> [Brief]:
Print, exactly as they appear in the listing below, the lines from the line with "Aim: compute the" to the line with "## (2) Optimising", with both end lines kept.

▼▼▼

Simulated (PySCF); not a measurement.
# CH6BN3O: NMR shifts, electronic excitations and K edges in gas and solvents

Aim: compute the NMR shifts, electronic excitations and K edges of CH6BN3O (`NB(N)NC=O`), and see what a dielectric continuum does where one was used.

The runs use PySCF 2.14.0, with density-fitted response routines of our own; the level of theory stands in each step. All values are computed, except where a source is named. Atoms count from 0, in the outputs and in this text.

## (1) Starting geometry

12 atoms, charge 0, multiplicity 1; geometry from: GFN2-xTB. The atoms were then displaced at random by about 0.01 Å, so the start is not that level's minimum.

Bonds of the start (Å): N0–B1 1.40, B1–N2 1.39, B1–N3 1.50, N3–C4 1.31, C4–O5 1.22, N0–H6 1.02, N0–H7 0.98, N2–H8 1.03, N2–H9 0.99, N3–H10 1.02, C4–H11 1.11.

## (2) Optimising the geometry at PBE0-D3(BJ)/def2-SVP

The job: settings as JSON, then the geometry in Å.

▲▲▲

> [Exercise output]:
Aim: compute the NMR shifts, electronic excitations and K edges of CH6BN3O (`NB(N)NC=O`), and see what a dielectric continuum does where one was used.

The runs use PySCF 2.14.0, with density-fitted response routines of our own; the level of theory stands in each step. All values are computed, except where a source is named. Atoms count from 0, in the outputs and in this text.

## (1) Starting geometry

12 atoms, charge 0, multiplicity 1; geometry from: GFN2-xTB. The atoms were then displaced at random by about 0.01 Å, so the start is not that level's minimum.

Bonds of the start (Å): N0–B1 1.40, B1–N2 1.39, B1–N3 1.50, N3–C4 1.31, C4–O5 1.22, N0–H6 1.02, N0–H7 0.98, N2–H8 1.03, N2–H9 0.99, N3–H10 1.02, C4–H11 1.11.

## (2) Optimising the geometry at PBE0-D3(BJ)/def2-SVP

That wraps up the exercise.